> [Source material]
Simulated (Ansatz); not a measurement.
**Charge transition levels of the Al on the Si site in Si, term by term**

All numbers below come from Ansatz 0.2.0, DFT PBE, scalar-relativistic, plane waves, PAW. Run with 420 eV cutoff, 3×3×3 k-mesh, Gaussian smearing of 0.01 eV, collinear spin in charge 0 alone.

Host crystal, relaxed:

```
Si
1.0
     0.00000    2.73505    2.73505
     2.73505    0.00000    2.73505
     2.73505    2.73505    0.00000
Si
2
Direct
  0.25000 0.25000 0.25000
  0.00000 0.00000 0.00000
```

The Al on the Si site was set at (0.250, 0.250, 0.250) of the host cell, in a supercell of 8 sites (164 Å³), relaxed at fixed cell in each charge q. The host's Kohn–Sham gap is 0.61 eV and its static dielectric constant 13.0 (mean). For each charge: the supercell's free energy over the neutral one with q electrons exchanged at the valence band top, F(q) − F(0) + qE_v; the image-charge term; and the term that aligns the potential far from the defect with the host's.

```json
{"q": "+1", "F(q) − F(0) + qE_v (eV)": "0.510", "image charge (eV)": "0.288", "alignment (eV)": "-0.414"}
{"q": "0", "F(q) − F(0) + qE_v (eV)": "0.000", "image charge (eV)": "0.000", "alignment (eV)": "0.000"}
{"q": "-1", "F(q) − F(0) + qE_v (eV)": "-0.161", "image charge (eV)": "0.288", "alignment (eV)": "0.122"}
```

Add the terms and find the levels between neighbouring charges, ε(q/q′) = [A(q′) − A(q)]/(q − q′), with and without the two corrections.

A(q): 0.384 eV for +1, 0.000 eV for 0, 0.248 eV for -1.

> [Work order] What is needed is a word-for-word copy of the records.

> [Response]
Simulated (Ansatz); not a measurement.
**Charge transition levels of the Al on the Si site in Si, term by term**

All numbers below come from Ansatz 0.2.0, DFT PBE, scalar-relativistic, plane waves, PAW. Run with 420 eV cutoff, 3×3×3 k-mesh, Gaussian smearing of 0.01 eV, collinear spin in charge 0 alone.

Host crystal, relaxed:

```
Si
1.0
     0.00000    2.73505    2.73505
     2.73505    0.00000    2.73505
     2.73505    2.73505    0.00000
Si
2
Direct
  0.25000 0.25000 0.25000
  0.00000 0.00000 0.00000
```

The Al on the Si site was set at (0.250, 0.250, 0.250) of the host cell, in a supercell of 8 sites (164 Å³), relaxed at fixed cell in each charge q. The host's Kohn–Sham gap is 0.61 eV and its static dielectric constant 13.0 (mean). For each charge: the supercell's free energy over the neutral one with q electrons exchanged at the valence band top, F(q) − F(0) + qE_v; the image-charge term; and the term that aligns the potential far from the defect with the host's.

```json
{"q": "+1", "F(q) − F(0) + qE_v (eV)": "0.510", "image charge (eV)": "0.288", "alignment (eV)": "-0.414"}
{"q": "0", "F(q) − F(0) + qE_v (eV)": "0.000", "image charge (eV)": "0.000", "alignment (eV)": "0.000"}
{"q": "-1", "F(q) − F(0) + qE_v (eV)": "-0.161", "image charge (eV)": "0.288", "alignment (eV)": "0.122"}
```

Add the terms and find the levels between neighbouring charges, ε(q/q′) = [A(q′) − A(q)]/(q − q′), with and without the two corrections.

A(q): 0.384 eV for +1, 0.000 eV for 0, 0.248 eV for -1.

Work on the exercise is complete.